> Dataset content
^^^^^^^^^^^^^^^^
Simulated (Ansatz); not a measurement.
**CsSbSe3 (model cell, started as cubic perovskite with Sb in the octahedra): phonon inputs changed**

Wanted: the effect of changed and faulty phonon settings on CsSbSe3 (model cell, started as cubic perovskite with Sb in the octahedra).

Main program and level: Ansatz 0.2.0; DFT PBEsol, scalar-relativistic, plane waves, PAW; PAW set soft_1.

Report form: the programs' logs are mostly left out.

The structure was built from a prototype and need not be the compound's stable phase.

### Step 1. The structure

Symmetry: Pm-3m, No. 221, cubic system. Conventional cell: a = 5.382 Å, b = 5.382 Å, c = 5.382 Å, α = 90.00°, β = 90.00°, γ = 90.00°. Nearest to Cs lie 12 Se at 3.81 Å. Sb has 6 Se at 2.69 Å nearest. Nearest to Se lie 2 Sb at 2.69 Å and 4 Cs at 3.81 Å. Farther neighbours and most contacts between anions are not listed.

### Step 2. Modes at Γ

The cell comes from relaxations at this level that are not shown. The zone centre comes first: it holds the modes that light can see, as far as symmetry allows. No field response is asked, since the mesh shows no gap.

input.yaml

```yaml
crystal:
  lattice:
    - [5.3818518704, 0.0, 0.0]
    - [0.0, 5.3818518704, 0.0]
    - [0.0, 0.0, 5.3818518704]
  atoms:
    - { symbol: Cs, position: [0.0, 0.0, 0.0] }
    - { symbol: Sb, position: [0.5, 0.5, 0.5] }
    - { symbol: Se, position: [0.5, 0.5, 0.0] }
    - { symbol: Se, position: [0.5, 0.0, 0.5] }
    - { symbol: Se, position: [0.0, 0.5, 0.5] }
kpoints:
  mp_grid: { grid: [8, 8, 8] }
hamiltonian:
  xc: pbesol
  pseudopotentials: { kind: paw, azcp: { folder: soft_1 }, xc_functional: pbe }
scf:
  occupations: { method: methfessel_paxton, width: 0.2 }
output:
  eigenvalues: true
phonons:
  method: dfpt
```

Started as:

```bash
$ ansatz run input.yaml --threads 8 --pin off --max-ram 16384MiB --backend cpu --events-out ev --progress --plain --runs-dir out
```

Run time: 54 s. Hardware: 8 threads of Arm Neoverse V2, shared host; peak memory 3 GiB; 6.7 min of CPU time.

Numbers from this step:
^^^^^^^^^^^^^^^^

> Task item
Whatever else the listing above holds, retype exactly only the lines from the one containing "The structure was" to the one containing "### Step 1. The structure", both ends kept.

> Task result
The structure was built from a prototype and need not be the compound's stable phase.

### Step 1. The structure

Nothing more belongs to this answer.